The data below is to be output in full, unchanged.

- - -

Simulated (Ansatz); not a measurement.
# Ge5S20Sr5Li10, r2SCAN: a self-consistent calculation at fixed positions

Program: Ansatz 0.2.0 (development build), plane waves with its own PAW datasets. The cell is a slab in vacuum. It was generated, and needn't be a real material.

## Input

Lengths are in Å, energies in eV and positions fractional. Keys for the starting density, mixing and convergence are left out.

- - -

**Task answer**
Simulated (Ansatz); not a measurement.
# Ge5S20Sr5Li10, r2SCAN: a self-consistent calculation at fixed positions

Program: Ansatz 0.2.0 (development build), plane waves with its own PAW datasets. The cell is a slab in vacuum. It was generated, and needn't be a real material.

## Input

Lengths are in Å, energies in eV and positions fractional. Keys for the starting density, mixing and convergence are left out.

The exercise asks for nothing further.